▶ Exercise
For this exercise, please reproduce the records below word for word, from the first line through the line with "Calculated with GPAW".

+ + + + +
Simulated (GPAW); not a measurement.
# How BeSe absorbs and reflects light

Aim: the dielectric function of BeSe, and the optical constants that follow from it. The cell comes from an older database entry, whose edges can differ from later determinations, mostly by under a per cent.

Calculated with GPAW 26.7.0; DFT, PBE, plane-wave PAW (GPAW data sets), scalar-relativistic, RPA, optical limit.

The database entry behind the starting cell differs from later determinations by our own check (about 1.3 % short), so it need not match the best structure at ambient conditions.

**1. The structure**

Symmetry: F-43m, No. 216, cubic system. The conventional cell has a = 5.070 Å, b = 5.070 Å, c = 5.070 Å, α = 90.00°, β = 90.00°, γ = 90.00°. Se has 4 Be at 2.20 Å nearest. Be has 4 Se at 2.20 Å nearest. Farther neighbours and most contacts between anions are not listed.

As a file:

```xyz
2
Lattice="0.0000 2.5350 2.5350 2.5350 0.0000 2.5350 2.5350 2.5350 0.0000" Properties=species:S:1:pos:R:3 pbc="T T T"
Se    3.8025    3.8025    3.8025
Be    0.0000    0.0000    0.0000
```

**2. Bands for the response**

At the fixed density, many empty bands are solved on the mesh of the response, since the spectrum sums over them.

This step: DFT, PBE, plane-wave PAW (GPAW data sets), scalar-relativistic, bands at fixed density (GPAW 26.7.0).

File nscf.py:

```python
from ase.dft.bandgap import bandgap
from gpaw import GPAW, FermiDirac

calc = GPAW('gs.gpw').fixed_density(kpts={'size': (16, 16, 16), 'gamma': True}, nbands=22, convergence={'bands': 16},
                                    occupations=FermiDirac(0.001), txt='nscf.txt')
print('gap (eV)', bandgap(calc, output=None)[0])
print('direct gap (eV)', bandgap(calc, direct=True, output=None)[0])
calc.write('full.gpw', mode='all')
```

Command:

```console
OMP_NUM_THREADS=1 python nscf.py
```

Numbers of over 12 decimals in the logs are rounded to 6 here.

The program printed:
+ + + + +

▶ Answer area
Simulated (GPAW); not a measurement.
# How BeSe absorbs and reflects light

Aim: the dielectric function of BeSe, and the optical constants that follow from it. The cell comes from an older database entry, whose edges can differ from later determinations, mostly by under a per cent.

Calculated with GPAW 26.7.0; DFT, PBE, plane-wave PAW (GPAW data sets), scalar-relativistic, RPA, optical limit.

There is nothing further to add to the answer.